- [Provided records]:
◆ ◆ ◆

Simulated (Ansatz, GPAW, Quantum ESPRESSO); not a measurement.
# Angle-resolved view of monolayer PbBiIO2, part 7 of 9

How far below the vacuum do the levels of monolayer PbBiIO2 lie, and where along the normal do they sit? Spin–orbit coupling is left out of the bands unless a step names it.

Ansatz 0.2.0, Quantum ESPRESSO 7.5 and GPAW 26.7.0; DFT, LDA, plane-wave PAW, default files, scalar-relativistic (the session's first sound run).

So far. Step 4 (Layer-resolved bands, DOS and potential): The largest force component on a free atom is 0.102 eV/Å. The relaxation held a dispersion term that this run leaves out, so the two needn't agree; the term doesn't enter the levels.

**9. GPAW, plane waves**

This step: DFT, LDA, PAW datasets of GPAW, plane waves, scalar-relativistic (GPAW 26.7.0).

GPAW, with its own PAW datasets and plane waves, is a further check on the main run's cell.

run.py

◆ ◆ ◆

- [Required action]: Output must consist only of the listing's lines from the first through the line with "GPAW, with its", reproduced word for word.

- [Your response]:
Simulated (Ansatz, GPAW, Quantum ESPRESSO); not a measurement.
# Angle-resolved view of monolayer PbBiIO2, part 7 of 9

How far below the vacuum do the levels of monolayer PbBiIO2 lie, and where along the normal do they sit? Spin–orbit coupling is left out of the bands unless a step names it.

Ansatz 0.2.0, Quantum ESPRESSO 7.5 and GPAW 26.7.0; DFT, LDA, plane-wave PAW, default files, scalar-relativistic (the session's first sound run).

So far. Step 4 (Layer-resolved bands, DOS and potential): The largest force component on a free atom is 0.102 eV/Å. The relaxation held a dispersion term that this run leaves out, so the two needn't agree; the term doesn't enter the levels.

**9. GPAW, plane waves**

This step: DFT, LDA, PAW datasets of GPAW, plane waves, scalar-relativistic (GPAW 26.7.0).

GPAW, with its own PAW datasets and plane waves, is a further check on the main run's cell.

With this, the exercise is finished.